Work request :: The lines from the start of the records below through the line containing "Program: Ansatz 0.2.0" are to be copied exactly, both ends included, with nothing added.

________________________
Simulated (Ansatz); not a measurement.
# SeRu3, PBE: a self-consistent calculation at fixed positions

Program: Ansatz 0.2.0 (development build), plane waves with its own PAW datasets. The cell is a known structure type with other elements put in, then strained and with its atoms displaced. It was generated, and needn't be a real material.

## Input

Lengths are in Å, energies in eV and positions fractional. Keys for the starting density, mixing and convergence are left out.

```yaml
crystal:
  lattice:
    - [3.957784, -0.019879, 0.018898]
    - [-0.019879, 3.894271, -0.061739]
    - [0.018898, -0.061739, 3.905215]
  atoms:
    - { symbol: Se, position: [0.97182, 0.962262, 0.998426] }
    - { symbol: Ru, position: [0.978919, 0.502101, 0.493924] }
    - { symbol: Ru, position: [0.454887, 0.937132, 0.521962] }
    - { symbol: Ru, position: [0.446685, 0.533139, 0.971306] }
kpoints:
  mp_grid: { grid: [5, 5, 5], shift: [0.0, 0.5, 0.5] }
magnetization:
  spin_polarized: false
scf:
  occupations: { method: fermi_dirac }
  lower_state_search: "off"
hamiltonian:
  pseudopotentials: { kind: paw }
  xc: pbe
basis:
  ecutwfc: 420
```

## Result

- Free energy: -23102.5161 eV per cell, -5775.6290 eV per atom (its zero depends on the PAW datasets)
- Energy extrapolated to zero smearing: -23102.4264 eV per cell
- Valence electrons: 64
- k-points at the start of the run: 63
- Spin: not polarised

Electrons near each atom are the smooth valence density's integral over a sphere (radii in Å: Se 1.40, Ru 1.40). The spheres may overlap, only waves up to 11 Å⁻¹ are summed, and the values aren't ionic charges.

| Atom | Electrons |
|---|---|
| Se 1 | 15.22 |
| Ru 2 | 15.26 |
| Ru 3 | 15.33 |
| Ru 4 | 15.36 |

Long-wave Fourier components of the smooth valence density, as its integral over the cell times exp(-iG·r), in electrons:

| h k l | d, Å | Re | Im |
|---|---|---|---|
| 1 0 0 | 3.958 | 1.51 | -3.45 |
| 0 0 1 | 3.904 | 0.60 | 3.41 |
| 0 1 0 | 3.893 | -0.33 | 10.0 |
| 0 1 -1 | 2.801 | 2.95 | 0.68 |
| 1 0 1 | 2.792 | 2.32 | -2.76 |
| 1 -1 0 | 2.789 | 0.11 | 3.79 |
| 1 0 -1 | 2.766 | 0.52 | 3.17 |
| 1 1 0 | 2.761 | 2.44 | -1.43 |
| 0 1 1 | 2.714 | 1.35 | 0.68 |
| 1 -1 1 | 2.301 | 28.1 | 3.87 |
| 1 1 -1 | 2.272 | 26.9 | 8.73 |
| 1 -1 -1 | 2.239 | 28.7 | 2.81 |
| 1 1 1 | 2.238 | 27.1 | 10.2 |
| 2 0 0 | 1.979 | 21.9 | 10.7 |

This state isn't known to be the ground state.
________________________

Expected answer ::
Simulated (Ansatz); not a measurement.
# SeRu3, PBE: a self-consistent calculation at fixed positions

Program: Ansatz 0.2.0 (development build), plane waves with its own PAW datasets. The cell is a known structure type with other elements put in, then strained and with its atoms displaced. It was generated, and needn't be a real material.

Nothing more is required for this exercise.